WORK INSTRUCTION. Within the material below, locate the line with "## 6. Run 5" and the line with "The cell is", then return those two lines and all lines between them, exactly as written.

GIVEN ENTRIES.
== == ==
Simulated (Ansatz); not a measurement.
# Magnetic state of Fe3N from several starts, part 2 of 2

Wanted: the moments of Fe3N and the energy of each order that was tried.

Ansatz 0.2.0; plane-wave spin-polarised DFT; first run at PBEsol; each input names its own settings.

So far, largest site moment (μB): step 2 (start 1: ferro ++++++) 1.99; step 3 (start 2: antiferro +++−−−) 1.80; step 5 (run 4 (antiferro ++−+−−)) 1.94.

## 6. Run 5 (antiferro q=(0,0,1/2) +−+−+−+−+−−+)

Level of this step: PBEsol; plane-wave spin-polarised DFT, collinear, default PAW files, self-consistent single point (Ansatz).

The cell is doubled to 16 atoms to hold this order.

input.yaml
== == ==

EXERCISE ANSWER.
## 6. Run 5 (antiferro q=(0,0,1/2) +−+−+−+−+−−+)

Level of this step: PBEsol; plane-wave spin-polarised DFT, collinear, default PAW files, self-consistent single point (Ansatz).

The cell is doubled to 16 atoms to hold this order.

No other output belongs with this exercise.